- - -

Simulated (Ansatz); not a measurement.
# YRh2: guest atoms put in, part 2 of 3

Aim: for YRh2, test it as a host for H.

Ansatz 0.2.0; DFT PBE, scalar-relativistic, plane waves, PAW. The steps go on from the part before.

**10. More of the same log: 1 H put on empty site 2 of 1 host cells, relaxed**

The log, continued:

- - -

Restate the whole listing exactly, leaving out nothing.

Simulated (Ansatz); not a measurement.
# YRh2: guest atoms put in, part 2 of 3

Aim: for YRh2, test it as a host for H.

Ansatz 0.2.0; DFT PBE, scalar-relativistic, plane waves, PAW. The steps go on from the part before.

**10. More of the same log: 1 H put on empty site 2 of 1 host cells, relaxed**

The log, continued:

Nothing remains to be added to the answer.